ACTIVITY:
The data must be returned in full, with no character altered.

DATA FOR ANALYSIS:
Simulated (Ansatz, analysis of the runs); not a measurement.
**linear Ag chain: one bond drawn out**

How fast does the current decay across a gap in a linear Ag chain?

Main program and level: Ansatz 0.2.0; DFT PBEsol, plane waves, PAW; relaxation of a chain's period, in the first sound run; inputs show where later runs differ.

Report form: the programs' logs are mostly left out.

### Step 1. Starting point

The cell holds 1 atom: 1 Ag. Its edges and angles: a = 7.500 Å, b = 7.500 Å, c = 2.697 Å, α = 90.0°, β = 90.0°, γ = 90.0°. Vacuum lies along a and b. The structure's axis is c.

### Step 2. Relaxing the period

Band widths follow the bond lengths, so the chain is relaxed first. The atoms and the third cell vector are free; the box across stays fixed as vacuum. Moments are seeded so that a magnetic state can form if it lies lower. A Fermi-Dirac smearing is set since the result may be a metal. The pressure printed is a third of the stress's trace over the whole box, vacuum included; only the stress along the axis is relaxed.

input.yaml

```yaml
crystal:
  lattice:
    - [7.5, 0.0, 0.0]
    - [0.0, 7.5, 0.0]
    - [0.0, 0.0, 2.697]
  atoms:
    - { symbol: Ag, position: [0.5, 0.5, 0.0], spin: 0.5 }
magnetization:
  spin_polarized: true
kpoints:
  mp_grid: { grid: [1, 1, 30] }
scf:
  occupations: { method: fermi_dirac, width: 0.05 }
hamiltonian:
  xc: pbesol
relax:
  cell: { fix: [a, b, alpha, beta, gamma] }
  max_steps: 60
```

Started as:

EXERCISE OUTPUT:
Simulated (Ansatz, analysis of the runs); not a measurement.
**linear Ag chain: one bond drawn out**

How fast does the current decay across a gap in a linear Ag chain?

Main program and level: Ansatz 0.2.0; DFT PBEsol, plane waves, PAW; relaxation of a chain's period, in the first sound run; inputs show where later runs differ.

Report form: the programs' logs are mostly left out.

### Step 1. Starting point

The cell holds 1 atom: 1 Ag. Its edges and angles: a = 7.500 Å, b = 7.500 Å, c = 2.697 Å, α = 90.0°, β = 90.0°, γ = 90.0°. Vacuum lies along a and b. The structure's axis is c.

### Step 2. Relaxing the period

Band widths follow the bond lengths, so the chain is relaxed first. The atoms and the third cell vector are free; the box across stays fixed as vacuum. Moments are seeded so that a magnetic state can form if it lies lower. A Fermi-Dirac smearing is set since the result may be a metal. The pressure printed is a third of the stress's trace over the whole box, vacuum included; only the stress along the axis is relaxed.

input.yaml

```yaml
crystal:
  lattice:
    - [7.5, 0.0, 0.0]
    - [0.0, 7.5, 0.0]
    - [0.0, 0.0, 2.697]
  atoms:
    - { symbol: Ag, position: [0.5, 0.5, 0.0], spin: 0.5 }
magnetization:
  spin_polarized: true
kpoints:
  mp_grid: { grid: [1, 1, 30] }
scf:
  occupations: { method: fermi_dirac, width: 0.05 }
hamiltonian:
  xc: pbesol
relax:
  cell: { fix: [a, b, alpha, beta, gamma] }
  max_steps: 60
```

Started as:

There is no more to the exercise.